# Excerpted data
▼

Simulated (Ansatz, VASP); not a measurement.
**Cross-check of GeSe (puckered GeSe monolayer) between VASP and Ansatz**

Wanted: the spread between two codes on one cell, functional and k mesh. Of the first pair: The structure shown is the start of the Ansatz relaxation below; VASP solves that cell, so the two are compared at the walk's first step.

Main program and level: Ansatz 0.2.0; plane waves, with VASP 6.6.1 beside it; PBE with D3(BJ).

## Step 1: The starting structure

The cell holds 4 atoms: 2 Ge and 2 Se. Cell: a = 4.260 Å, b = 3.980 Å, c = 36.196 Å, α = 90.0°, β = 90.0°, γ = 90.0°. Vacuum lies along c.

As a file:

▲

# Work request
A word-for-word copy of the listing is the expected answer.

# Exercise answer
Simulated (Ansatz, VASP); not a measurement.
**Cross-check of GeSe (puckered GeSe monolayer) between VASP and Ansatz**

Wanted: the spread between two codes on one cell, functional and k mesh. Of the first pair: The structure shown is the start of the Ansatz relaxation below; VASP solves that cell, so the two are compared at the walk's first step.

Main program and level: Ansatz 0.2.0; plane waves, with VASP 6.6.1 beside it; PBE with D3(BJ).

## Step 1: The starting structure

The cell holds 4 atoms: 2 Ge and 2 Se. Cell: a = 4.260 Å, b = 3.980 Å, c = 36.196 Å, α = 90.0°, β = 90.0°, γ = 90.0°. Vacuum lies along c.

As a file:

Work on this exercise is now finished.